▸ **Requirement**
Please quote exactly the opening lines of the data, from the first line to the one where "(1) Bader charges" appears.

▸ **Data provided**
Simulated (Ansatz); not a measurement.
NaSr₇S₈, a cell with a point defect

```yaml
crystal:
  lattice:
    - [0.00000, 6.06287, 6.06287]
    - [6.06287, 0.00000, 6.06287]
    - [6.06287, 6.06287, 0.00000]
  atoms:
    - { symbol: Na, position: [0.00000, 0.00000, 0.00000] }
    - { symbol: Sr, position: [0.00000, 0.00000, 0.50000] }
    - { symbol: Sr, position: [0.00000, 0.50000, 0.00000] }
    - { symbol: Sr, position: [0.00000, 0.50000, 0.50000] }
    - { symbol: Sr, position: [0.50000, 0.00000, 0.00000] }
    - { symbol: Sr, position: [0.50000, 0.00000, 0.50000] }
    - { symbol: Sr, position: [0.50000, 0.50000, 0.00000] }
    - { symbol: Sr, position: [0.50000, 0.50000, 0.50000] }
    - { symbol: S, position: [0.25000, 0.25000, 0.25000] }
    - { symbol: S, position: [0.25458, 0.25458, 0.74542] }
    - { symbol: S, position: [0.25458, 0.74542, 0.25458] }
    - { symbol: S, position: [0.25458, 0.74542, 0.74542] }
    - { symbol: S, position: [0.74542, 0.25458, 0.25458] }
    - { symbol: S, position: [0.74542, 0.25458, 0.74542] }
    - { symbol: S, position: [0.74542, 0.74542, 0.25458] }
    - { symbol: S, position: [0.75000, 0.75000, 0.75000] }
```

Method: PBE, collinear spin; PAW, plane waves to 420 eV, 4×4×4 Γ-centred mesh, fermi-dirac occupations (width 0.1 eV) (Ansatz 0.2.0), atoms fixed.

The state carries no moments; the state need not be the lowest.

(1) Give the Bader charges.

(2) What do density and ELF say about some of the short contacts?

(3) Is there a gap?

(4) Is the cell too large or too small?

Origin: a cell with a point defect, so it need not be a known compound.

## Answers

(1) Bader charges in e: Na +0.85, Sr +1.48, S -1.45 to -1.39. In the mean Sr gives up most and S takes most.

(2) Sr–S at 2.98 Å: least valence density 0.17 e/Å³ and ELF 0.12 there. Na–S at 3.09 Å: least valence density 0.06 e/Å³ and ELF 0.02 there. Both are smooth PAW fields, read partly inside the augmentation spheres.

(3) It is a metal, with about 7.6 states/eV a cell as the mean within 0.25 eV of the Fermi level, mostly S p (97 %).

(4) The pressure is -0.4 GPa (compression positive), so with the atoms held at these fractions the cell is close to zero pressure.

▸ **Solution**
Simulated (Ansatz); not a measurement.
NaSr₇S₈, a cell with a point defect

```yaml
crystal:
  lattice:
    - [0.00000, 6.06287, 6.06287]
    - [6.06287, 0.00000, 6.06287]
    - [6.06287, 6.06287, 0.00000]
  atoms:
    - { symbol: Na, position: [0.00000, 0.00000, 0.00000] }
    - { symbol: Sr, position: [0.00000, 0.00000, 0.50000] }
    - { symbol: Sr, position: [0.00000, 0.50000, 0.00000] }
    - { symbol: Sr, position: [0.00000, 0.50000, 0.50000] }
    - { symbol: Sr, position: [0.50000, 0.00000, 0.00000] }
    - { symbol: Sr, position: [0.50000, 0.00000, 0.50000] }
    - { symbol: Sr, position: [0.50000, 0.50000, 0.00000] }
    - { symbol: Sr, position: [0.50000, 0.50000, 0.50000] }
    - { symbol: S, position: [0.25000, 0.25000, 0.25000] }
    - { symbol: S, position: [0.25458, 0.25458, 0.74542] }
    - { symbol: S, position: [0.25458, 0.74542, 0.25458] }
    - { symbol: S, position: [0.25458, 0.74542, 0.74542] }
    - { symbol: S, position: [0.74542, 0.25458, 0.25458] }
    - { symbol: S, position: [0.74542, 0.25458, 0.74542] }
    - { symbol: S, position: [0.74542, 0.74542, 0.25458] }
    - { symbol: S, position: [0.75000, 0.75000, 0.75000] }
```

Method: PBE, collinear spin; PAW, plane waves to 420 eV, 4×4×4 Γ-centred mesh, fermi-dirac occupations (width 0.1 eV) (Ansatz 0.2.0), atoms fixed.

The state carries no moments; the state need not be the lowest.

(1) Give the Bader charges.

(2) What do density and ELF say about some of the short contacts?

(3) Is there a gap?

(4) Is the cell too large or too small?

Origin: a cell with a point defect, so it need not be a known compound.

## Answers

(1) Bader charges in e: Na +0.85, Sr +1.48, S -1.45 to -1.39. In the mean Sr gives up most and S takes most.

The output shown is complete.